For every line in the material, print that line exactly.

### Study material
--*--

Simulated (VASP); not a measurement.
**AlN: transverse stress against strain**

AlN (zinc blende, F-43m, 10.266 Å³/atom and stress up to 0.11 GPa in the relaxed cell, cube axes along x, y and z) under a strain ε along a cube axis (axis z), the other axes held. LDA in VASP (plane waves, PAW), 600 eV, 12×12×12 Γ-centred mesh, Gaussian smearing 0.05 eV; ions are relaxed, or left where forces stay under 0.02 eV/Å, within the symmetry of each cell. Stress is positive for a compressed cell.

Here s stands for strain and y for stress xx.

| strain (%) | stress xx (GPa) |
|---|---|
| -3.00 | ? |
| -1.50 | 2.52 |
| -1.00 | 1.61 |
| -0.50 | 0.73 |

--*--

### Task output
Simulated (VASP); not a measurement.
**AlN: transverse stress against strain**

AlN (zinc blende, F-43m, 10.266 Å³/atom and stress up to 0.11 GPa in the relaxed cell, cube axes along x, y and z) under a strain ε along a cube axis (axis z), the other axes held. LDA in VASP (plane waves, PAW), 600 eV, 12×12×12 Γ-centred mesh, Gaussian smearing 0.05 eV; ions are relaxed, or left where forces stay under 0.02 eV/Å, within the symmetry of each cell. Stress is positive for a compressed cell.

Here s stands for strain and y for stress xx.

| strain (%) | stress xx (GPa) |
|---|---|
| -3.00 | ? |
| -1.50 | 2.52 |
| -1.00 | 1.61 |
| -0.50 | 0.73 |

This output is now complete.